Record excerpts:
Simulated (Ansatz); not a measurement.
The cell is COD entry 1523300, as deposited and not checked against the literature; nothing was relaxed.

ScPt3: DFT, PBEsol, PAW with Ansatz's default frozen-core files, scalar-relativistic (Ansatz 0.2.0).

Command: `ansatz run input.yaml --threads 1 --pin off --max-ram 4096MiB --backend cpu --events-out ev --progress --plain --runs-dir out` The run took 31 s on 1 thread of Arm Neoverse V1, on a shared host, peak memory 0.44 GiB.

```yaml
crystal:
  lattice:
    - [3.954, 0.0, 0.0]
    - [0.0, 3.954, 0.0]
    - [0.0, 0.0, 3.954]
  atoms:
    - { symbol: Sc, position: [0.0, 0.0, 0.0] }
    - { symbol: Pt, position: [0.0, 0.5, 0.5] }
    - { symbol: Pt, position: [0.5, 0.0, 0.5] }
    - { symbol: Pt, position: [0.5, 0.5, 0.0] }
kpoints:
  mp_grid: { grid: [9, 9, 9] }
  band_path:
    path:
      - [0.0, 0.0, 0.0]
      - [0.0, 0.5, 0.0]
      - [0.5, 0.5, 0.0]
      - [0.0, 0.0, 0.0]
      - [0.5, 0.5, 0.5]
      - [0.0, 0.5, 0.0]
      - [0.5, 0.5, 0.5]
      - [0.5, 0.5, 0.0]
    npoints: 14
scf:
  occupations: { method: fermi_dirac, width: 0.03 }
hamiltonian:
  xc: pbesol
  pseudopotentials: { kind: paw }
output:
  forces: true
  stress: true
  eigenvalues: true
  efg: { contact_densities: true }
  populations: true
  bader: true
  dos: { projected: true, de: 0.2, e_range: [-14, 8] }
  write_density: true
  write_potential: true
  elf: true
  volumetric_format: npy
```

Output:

Assigned task:
Having output the line that contains "ScPt3: DFT, PBEsol, PAW", stop. Every line before it, back to the first line of the data, must be reproduced exactly.

Exercise answer:
Simulated (Ansatz); not a measurement.
The cell is COD entry 1523300, as deposited and not checked against the literature; nothing was relaxed.

ScPt3: DFT, PBEsol, PAW with Ansatz's default frozen-core files, scalar-relativistic (Ansatz 0.2.0).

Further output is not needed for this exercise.